ASSIGNMENT:
What is needed is an exact copy of all the records, written out in full.

EXTRACTED DATA:
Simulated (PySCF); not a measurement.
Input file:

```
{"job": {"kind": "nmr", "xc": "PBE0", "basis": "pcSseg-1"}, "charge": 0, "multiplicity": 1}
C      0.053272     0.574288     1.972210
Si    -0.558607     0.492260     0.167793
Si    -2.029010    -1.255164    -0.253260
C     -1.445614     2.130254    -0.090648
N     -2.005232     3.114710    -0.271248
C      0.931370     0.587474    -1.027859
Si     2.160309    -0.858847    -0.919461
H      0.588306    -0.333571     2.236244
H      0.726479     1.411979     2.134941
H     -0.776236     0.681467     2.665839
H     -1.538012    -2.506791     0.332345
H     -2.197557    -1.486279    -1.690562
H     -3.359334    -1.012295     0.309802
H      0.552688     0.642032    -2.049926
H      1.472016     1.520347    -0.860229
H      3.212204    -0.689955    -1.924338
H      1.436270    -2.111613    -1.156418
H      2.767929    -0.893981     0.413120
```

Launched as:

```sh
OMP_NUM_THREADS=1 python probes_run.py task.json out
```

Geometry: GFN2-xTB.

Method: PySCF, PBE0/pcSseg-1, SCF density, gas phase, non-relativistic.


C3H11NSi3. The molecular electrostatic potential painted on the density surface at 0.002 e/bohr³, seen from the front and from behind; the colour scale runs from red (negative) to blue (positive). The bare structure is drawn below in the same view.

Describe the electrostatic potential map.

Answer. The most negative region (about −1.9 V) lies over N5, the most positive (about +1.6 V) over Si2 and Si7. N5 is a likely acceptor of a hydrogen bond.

EXERCISE RESULT:
Simulated (PySCF); not a measurement.
Input file:

```
{"job": {"kind": "nmr", "xc": "PBE0", "basis": "pcSseg-1"}, "charge": 0, "multiplicity": 1}
C      0.053272     0.574288     1.972210
Si    -0.558607     0.492260     0.167793
Si    -2.029010    -1.255164    -0.253260
C     -1.445614     2.130254    -0.090648
N     -2.005232     3.114710    -0.271248
C      0.931370     0.587474    -1.027859
Si     2.160309    -0.858847    -0.919461
H      0.588306    -0.333571     2.236244
H      0.726479     1.411979     2.134941
H     -0.776236     0.681467     2.665839
H     -1.538012    -2.506791     0.332345
H     -2.197557    -1.486279    -1.690562
H     -3.359334    -1.012295     0.309802
H      0.552688     0.642032    -2.049926
H      1.472016     1.520347    -0.860229
H      3.212204    -0.689955    -1.924338
H      1.436270    -2.111613    -1.156418
H      2.767929    -0.893981     0.413120
```

Launched as:

```sh
OMP_NUM_THREADS=1 python probes_run.py task.json out
```

Geometry: GFN2-xTB.

Method: PySCF, PBE0/pcSseg-1, SCF density, gas phase, non-relativistic.


C3H11NSi3. The molecular electrostatic potential painted on the density surface at 0.002 e/bohr³, seen from the front and from behind; the colour scale runs from red (negative) to blue (positive). The bare structure is drawn below in the same view.

Describe the electrostatic potential map.

Answer. The most negative region (about −1.9 V) lies over N5, the most positive (about +1.6 V) over Si2 and Si7. N5 is a likely acceptor of a hydrogen bond.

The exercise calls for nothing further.